=== GIVEN DATA ===

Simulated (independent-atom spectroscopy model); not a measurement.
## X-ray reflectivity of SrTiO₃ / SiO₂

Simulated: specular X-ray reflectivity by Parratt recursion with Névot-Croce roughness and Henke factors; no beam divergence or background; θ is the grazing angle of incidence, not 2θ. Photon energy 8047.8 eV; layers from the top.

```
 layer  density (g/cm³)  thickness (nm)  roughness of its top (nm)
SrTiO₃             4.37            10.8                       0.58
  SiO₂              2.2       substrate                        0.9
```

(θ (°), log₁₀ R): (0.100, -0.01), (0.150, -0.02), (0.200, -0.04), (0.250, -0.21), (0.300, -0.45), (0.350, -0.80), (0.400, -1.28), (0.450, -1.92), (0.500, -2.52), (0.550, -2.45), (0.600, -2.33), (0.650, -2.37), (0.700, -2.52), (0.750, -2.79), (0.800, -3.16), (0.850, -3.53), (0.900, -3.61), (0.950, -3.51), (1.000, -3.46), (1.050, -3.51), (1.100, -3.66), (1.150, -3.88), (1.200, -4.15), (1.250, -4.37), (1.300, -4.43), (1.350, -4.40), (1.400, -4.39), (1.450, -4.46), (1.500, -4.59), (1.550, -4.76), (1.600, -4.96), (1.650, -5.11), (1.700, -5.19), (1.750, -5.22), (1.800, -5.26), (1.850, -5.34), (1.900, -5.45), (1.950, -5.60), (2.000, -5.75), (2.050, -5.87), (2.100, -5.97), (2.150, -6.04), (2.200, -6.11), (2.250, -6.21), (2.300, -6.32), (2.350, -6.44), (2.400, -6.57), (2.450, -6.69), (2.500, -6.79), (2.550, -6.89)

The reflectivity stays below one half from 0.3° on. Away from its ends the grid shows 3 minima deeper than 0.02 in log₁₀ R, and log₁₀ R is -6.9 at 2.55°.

===

## WORK TASK
Lines from the top of the entries above to the line that contains "(θ (°), log₁₀" should be set down exactly, please, with both ends kept and nothing added.

## WRITTEN ANSWER
Simulated (independent-atom spectroscopy model); not a measurement.
## X-ray reflectivity of SrTiO₃ / SiO₂

Simulated: specular X-ray reflectivity by Parratt recursion with Névot-Croce roughness and Henke factors; no beam divergence or background; θ is the grazing angle of incidence, not 2θ. Photon energy 8047.8 eV; layers from the top.

```
 layer  density (g/cm³)  thickness (nm)  roughness of its top (nm)
SrTiO₃             4.37            10.8                       0.58
  SiO₂              2.2       substrate                        0.9
```

(θ (°), log₁₀ R): (0.100, -0.01), (0.150, -0.02), (0.200, -0.04), (0.250, -0.21), (0.300, -0.45), (0.350, -0.80), (0.400, -1.28), (0.450, -1.92), (0.500, -2.52), (0.550, -2.45), (0.600, -2.33), (0.650, -2.37), (0.700, -2.52), (0.750, -2.79), (0.800, -3.16), (0.850, -3.53), (0.900, -3.61), (0.950, -3.51), (1.000, -3.46), (1.050, -3.51), (1.100, -3.66), (1.150, -3.88), (1.200, -4.15), (1.250, -4.37), (1.300, -4.43), (1.350, -4.40), (1.400, -4.39), (1.450, -4.46), (1.500, -4.59), (1.550, -4.76), (1.600, -4.96), (1.650, -5.11), (1.700, -5.19), (1.750, -5.22), (1.800, -5.26), (1.850, -5.34), (1.900, -5.45), (1.950, -5.60), (2.000, -5.75), (2.050, -5.87), (2.100, -5.97), (2.150, -6.04), (2.200, -6.11), (2.250, -6.21), (2.300, -6.32), (2.350, -6.44), (2.400, -6.57), (2.450, -6.69), (2.500, -6.79), (2.550, -6.89)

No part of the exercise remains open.